▶ _Dataset extract_
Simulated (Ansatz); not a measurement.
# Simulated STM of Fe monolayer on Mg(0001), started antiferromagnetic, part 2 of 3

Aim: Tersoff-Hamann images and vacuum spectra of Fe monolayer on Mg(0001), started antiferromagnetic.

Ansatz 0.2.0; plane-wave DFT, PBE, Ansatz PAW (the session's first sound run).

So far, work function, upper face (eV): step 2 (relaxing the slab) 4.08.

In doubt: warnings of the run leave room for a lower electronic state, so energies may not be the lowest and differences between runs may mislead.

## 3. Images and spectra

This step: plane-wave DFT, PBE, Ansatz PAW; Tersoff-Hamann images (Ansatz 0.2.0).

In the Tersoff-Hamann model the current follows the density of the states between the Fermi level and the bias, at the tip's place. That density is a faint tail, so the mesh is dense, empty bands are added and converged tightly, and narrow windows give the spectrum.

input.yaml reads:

▶ _Assigned task_
Reprint exactly the lines above that start at the one with "So far, work" and end at the one with "In the Tersoff-Hamann", keeping both and adding none.

▶ _Reply_
So far, work function, upper face (eV): step 2 (relaxing the slab) 4.08.

In doubt: warnings of the run leave room for a lower electronic state, so energies may not be the lowest and differences between runs may mislead.

## 3. Images and spectra

This step: plane-wave DFT, PBE, Ansatz PAW; Tersoff-Hamann images (Ansatz 0.2.0).

In the Tersoff-Hamann model the current follows the density of the states between the Fermi level and the bias, at the tip's place. That density is a faint tail, so the mesh is dense, empty bands are added and converged tightly, and narrow windows give the spectrum.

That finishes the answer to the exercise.